***

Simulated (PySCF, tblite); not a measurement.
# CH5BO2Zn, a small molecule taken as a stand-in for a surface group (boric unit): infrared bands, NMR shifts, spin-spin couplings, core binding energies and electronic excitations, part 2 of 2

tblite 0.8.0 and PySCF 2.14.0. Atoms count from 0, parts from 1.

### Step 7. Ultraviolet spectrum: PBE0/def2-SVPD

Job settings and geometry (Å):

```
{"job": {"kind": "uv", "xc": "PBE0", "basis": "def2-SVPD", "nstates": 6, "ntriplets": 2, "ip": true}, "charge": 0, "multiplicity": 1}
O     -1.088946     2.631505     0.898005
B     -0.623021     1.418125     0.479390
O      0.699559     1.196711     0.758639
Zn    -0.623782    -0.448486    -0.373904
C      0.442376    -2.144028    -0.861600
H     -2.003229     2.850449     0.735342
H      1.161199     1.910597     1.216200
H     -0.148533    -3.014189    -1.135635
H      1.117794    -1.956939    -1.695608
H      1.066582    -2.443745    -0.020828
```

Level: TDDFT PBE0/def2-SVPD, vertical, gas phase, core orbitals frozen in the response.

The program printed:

***

Action item: Look in the material above for the line with "tblite 0.8.0 and" and the line with "Level: TDDFT PBE0/def2-SVPD, vertical, gas", and transcribe exactly those lines and all lines between them, nothing more.

Your response:
tblite 0.8.0 and PySCF 2.14.0. Atoms count from 0, parts from 1.

### Step 7. Ultraviolet spectrum: PBE0/def2-SVPD

Job settings and geometry (Å):

```
{"job": {"kind": "uv", "xc": "PBE0", "basis": "def2-SVPD", "nstates": 6, "ntriplets": 2, "ip": true}, "charge": 0, "multiplicity": 1}
O     -1.088946     2.631505     0.898005
B     -0.623021     1.418125     0.479390
O      0.699559     1.196711     0.758639
Zn    -0.623782    -0.448486    -0.373904
C      0.442376    -2.144028    -0.861600
H     -2.003229     2.850449     0.735342
H      1.161199     1.910597     1.216200
H     -0.148533    -3.014189    -1.135635
H      1.117794    -1.956939    -1.695608
H      1.066582    -2.443745    -0.020828
```

Level: TDDFT PBE0/def2-SVPD, vertical, gas phase, core orbitals frozen in the response.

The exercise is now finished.